Data extracts:
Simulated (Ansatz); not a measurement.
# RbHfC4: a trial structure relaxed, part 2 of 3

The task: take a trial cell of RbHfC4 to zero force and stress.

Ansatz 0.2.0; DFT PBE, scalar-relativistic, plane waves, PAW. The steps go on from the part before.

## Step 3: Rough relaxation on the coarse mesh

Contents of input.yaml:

Work request: Would you be able to transcribe every line of the data exactly?

Answer section:
Simulated (Ansatz); not a measurement.
# RbHfC4: a trial structure relaxed, part 2 of 3

The task: take a trial cell of RbHfC4 to zero force and stress.

Ansatz 0.2.0; DFT PBE, scalar-relativistic, plane waves, PAW. The steps go on from the part before.

## Step 3: Rough relaxation on the coarse mesh

Contents of input.yaml:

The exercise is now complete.